=== Section Start ===

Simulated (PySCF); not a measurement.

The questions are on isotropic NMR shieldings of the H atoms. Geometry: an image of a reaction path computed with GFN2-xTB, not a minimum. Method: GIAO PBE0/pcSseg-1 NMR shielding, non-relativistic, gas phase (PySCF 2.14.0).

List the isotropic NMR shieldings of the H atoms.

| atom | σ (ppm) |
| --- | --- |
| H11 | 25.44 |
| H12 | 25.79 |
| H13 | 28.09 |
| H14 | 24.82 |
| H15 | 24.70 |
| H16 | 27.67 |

=== Section End ===

Reproduce exactly the section above that begins at the line containing "H11 | 25.44 |" and ends at the line containing "H15 | 24.70 |", leaving out all other lines.

* [Response]
| H11 | 25.44 |
| H12 | 25.79 |
| H13 | 28.09 |
| H14 | 24.82 |
| H15 | 24.70 |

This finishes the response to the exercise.